**ASSIGNED TASK:**
Output the whole listing below. Keep it exact.

((
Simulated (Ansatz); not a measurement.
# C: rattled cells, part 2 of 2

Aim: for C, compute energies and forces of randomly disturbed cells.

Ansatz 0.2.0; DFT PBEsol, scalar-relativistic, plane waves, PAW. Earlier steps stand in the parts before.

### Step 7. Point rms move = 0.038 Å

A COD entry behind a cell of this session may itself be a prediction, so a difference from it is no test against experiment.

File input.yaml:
))

**TASK RESPONSE:**
Simulated (Ansatz); not a measurement.
# C: rattled cells, part 2 of 2

Aim: for C, compute energies and forces of randomly disturbed cells.

Ansatz 0.2.0; DFT PBEsol, scalar-relativistic, plane waves, PAW. Earlier steps stand in the parts before.

### Step 7. Point rms move = 0.038 Å

A COD entry behind a cell of this session may itself be a prediction, so a difference from it is no test against experiment.

File input.yaml:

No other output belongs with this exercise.